■ ■ ■ ■ ■ ■ ■

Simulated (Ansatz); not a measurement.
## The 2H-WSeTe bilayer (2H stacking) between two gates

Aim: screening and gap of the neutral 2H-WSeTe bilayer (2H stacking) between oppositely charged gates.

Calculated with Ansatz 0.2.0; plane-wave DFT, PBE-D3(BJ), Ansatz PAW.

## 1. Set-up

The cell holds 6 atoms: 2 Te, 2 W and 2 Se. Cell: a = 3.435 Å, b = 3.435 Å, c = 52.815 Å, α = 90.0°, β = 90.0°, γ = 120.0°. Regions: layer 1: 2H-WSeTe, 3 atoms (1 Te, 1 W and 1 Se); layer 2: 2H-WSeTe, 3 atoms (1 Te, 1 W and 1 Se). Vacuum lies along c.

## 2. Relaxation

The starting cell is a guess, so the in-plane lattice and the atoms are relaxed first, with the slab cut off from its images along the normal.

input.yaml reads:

■ ■ ■ ■ ■ ■ ■

• [Work item] The response has to contain every record shown above, unaltered and complete.

• [Written reply]
Simulated (Ansatz); not a measurement.
## The 2H-WSeTe bilayer (2H stacking) between two gates

Aim: screening and gap of the neutral 2H-WSeTe bilayer (2H stacking) between oppositely charged gates.

Calculated with Ansatz 0.2.0; plane-wave DFT, PBE-D3(BJ), Ansatz PAW.

## 1. Set-up

The cell holds 6 atoms: 2 Te, 2 W and 2 Se. Cell: a = 3.435 Å, b = 3.435 Å, c = 52.815 Å, α = 90.0°, β = 90.0°, γ = 120.0°. Regions: layer 1: 2H-WSeTe, 3 atoms (1 Te, 1 W and 1 Se); layer 2: 2H-WSeTe, 3 atoms (1 Te, 1 W and 1 Se). Vacuum lies along c.

## 2. Relaxation

The starting cell is a guess, so the in-plane lattice and the atoms are relaxed first, with the slab cut off from its images along the normal.

input.yaml reads:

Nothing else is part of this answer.